Work item:
Output each line of the listing that follows, with every character kept as it is.

Supplied information:
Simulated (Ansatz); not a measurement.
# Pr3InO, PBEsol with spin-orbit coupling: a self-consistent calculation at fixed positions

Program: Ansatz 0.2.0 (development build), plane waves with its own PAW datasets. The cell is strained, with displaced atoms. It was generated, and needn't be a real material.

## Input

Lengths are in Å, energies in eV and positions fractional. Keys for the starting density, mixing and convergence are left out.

Task solution:
Simulated (Ansatz); not a measurement.
# Pr3InO, PBEsol with spin-orbit coupling: a self-consistent calculation at fixed positions

Program: Ansatz 0.2.0 (development build), plane waves with its own PAW datasets. The cell is strained, with displaced atoms. It was generated, and needn't be a real material.

## Input

Lengths are in Å, energies in eV and positions fractional. Keys for the starting density, mixing and convergence are left out.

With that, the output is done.